**Requirement**
What you return should be the lines from the first line of the records below through the line holding "(θ (°), log₁₀", unchanged.

**Provided data**
+ + + + + + +

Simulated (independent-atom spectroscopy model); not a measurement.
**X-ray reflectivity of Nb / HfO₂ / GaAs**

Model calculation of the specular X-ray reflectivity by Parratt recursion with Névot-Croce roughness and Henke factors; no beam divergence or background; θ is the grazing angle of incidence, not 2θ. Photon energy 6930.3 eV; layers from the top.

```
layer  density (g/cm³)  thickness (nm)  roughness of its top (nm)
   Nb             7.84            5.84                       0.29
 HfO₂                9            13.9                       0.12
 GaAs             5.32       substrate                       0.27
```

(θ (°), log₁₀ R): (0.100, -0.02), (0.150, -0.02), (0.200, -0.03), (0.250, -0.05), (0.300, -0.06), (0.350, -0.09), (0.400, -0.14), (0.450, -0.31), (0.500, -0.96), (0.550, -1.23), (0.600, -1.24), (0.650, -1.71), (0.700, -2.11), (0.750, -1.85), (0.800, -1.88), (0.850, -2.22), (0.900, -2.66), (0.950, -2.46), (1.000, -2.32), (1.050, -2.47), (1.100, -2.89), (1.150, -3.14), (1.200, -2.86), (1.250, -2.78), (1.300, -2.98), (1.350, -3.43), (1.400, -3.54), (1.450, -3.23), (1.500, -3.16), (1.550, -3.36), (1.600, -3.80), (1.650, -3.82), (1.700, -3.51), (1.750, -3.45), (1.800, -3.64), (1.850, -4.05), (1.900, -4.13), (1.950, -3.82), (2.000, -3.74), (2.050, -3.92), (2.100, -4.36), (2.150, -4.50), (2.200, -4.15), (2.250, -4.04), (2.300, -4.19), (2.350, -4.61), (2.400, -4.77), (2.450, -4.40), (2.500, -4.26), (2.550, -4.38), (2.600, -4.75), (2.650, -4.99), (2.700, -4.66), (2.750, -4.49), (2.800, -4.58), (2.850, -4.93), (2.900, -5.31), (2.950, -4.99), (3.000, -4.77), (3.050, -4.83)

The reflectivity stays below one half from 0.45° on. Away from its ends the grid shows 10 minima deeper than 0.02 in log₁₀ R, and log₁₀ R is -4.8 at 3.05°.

+ + + + + + +

**Answer area**
Simulated (independent-atom spectroscopy model); not a measurement.
**X-ray reflectivity of Nb / HfO₂ / GaAs**

Model calculation of the specular X-ray reflectivity by Parratt recursion with Névot-Croce roughness and Henke factors; no beam divergence or background; θ is the grazing angle of incidence, not 2θ. Photon energy 6930.3 eV; layers from the top.

```
layer  density (g/cm³)  thickness (nm)  roughness of its top (nm)
   Nb             7.84            5.84                       0.29
 HfO₂                9            13.9                       0.12
 GaAs             5.32       substrate                       0.27
```

(θ (°), log₁₀ R): (0.100, -0.02), (0.150, -0.02), (0.200, -0.03), (0.250, -0.05), (0.300, -0.06), (0.350, -0.09), (0.400, -0.14), (0.450, -0.31), (0.500, -0.96), (0.550, -1.23), (0.600, -1.24), (0.650, -1.71), (0.700, -2.11), (0.750, -1.85), (0.800, -1.88), (0.850, -2.22), (0.900, -2.66), (0.950, -2.46), (1.000, -2.32), (1.050, -2.47), (1.100, -2.89), (1.150, -3.14), (1.200, -2.86), (1.250, -2.78), (1.300, -2.98), (1.350, -3.43), (1.400, -3.54), (1.450, -3.23), (1.500, -3.16), (1.550, -3.36), (1.600, -3.80), (1.650, -3.82), (1.700, -3.51), (1.750, -3.45), (1.800, -3.64), (1.850, -4.05), (1.900, -4.13), (1.950, -3.82), (2.000, -3.74), (2.050, -3.92), (2.100, -4.36), (2.150, -4.50), (2.200, -4.15), (2.250, -4.04), (2.300, -4.19), (2.350, -4.61), (2.400, -4.77), (2.450, -4.40), (2.500, -4.26), (2.550, -4.38), (2.600, -4.75), (2.650, -4.99), (2.700, -4.66), (2.750, -4.49), (2.800, -4.58), (2.850, -4.93), (2.900, -5.31), (2.950, -4.99), (3.000, -4.77), (3.050, -4.83)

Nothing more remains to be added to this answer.